Required action:
Would you copy out the whole listing exactly as given?

Extracted entries:
————————

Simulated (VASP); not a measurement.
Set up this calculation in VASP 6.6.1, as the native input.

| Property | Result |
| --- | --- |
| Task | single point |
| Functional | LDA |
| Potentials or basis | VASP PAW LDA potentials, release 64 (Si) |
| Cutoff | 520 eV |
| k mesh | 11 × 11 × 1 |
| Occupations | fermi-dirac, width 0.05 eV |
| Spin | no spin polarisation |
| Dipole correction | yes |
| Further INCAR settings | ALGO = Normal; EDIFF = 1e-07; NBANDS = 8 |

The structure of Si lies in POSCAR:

————————

Your solution:
Simulated (VASP); not a measurement.
Set up this calculation in VASP 6.6.1, as the native input.

| Property | Result |
| --- | --- |
| Task | single point |
| Functional | LDA |
| Potentials or basis | VASP PAW LDA potentials, release 64 (Si) |
| Cutoff | 520 eV |
| k mesh | 11 × 11 × 1 |
| Occupations | fermi-dirac, width 0.05 eV |
| Spin | no spin polarisation |
| Dipole correction | yes |
| Further INCAR settings | ALGO = Normal; EDIFF = 1e-07; NBANDS = 8 |

The structure of Si lies in POSCAR:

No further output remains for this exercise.